Supplied entries:
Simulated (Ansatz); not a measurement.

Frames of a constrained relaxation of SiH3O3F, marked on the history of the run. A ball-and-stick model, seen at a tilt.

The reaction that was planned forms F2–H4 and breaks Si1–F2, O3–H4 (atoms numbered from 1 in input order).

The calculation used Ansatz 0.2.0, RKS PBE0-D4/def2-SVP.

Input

Exercise:
Only the lines from the start of the material through the line containing "The calculation used" belong in the answer, each copied exactly.

Response box:
Simulated (Ansatz); not a measurement.

Frames of a constrained relaxation of SiH3O3F, marked on the history of the run. A ball-and-stick model, seen at a tilt.

The reaction that was planned forms F2–H4 and breaks Si1–F2, O3–H4 (atoms numbered from 1 in input order).

The calculation used Ansatz 0.2.0, RKS PBE0-D4/def2-SVP.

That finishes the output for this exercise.